# [Action item]
Return every entry below exactly as written.

# [Data listing]
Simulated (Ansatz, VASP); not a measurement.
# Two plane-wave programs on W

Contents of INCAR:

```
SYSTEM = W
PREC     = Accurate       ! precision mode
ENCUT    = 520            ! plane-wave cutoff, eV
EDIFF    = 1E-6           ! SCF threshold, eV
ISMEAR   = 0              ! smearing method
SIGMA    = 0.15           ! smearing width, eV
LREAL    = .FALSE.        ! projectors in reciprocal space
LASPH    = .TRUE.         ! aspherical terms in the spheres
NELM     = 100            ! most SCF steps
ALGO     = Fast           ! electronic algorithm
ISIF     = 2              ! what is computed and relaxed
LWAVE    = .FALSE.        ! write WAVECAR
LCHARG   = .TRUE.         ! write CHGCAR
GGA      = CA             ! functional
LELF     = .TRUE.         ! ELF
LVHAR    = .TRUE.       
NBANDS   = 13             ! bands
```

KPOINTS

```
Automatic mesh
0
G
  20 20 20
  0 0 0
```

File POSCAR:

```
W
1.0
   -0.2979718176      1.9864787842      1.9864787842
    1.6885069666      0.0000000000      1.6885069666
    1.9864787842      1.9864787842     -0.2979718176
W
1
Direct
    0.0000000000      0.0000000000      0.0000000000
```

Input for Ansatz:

# [Answer area]
Simulated (Ansatz, VASP); not a measurement.
# Two plane-wave programs on W

Contents of INCAR:

```
SYSTEM = W
PREC     = Accurate       ! precision mode
ENCUT    = 520            ! plane-wave cutoff, eV
EDIFF    = 1E-6           ! SCF threshold, eV
ISMEAR   = 0              ! smearing method
SIGMA    = 0.15           ! smearing width, eV
LREAL    = .FALSE.        ! projectors in reciprocal space
LASPH    = .TRUE.         ! aspherical terms in the spheres
NELM     = 100            ! most SCF steps
ALGO     = Fast           ! electronic algorithm
ISIF     = 2              ! what is computed and relaxed
LWAVE    = .FALSE.        ! write WAVECAR
LCHARG   = .TRUE.         ! write CHGCAR
GGA      = CA             ! functional
LELF     = .TRUE.         ! ELF
LVHAR    = .TRUE.       
NBANDS   = 13             ! bands
```

KPOINTS

```
Automatic mesh
0
G
  20 20 20
  0 0 0
```

File POSCAR:

```
W
1.0
   -0.2979718176      1.9864787842      1.9864787842
    1.6885069666      0.0000000000      1.6885069666
    1.9864787842      1.9864787842     -0.2979718176
W
1
Direct
    0.0000000000      0.0000000000      0.0000000000
```

Input for Ansatz:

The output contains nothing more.